Work order
Write out every entry again exactly as it stands.

Extracted records
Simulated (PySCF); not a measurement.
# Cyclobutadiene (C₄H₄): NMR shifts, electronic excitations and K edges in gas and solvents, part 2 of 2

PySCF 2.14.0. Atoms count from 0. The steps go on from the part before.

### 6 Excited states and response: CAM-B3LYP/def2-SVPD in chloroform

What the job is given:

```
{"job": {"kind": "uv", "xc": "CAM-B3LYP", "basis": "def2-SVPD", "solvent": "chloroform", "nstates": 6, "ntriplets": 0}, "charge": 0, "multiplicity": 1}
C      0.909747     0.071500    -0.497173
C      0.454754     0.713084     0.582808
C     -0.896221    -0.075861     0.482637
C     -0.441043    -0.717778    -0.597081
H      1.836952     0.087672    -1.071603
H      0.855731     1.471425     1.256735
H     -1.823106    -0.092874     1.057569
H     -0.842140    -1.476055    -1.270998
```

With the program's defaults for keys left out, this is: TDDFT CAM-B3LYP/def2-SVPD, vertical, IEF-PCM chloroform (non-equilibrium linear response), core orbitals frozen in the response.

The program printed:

Result
Simulated (PySCF); not a measurement.
# Cyclobutadiene (C₄H₄): NMR shifts, electronic excitations and K edges in gas and solvents, part 2 of 2

PySCF 2.14.0. Atoms count from 0. The steps go on from the part before.

### 6 Excited states and response: CAM-B3LYP/def2-SVPD in chloroform

What the job is given:

```
{"job": {"kind": "uv", "xc": "CAM-B3LYP", "basis": "def2-SVPD", "solvent": "chloroform", "nstates": 6, "ntriplets": 0}, "charge": 0, "multiplicity": 1}
C      0.909747     0.071500    -0.497173
C      0.454754     0.713084     0.582808
C     -0.896221    -0.075861     0.482637
C     -0.441043    -0.717778    -0.597081
H      1.836952     0.087672    -1.071603
H      0.855731     1.471425     1.256735
H     -1.823106    -0.092874     1.057569
H     -0.842140    -1.476055    -1.270998
```

With the program's defaults for keys left out, this is: TDDFT CAM-B3LYP/def2-SVPD, vertical, IEF-PCM chloroform (non-equilibrium linear response), core orbitals frozen in the response.

The program printed:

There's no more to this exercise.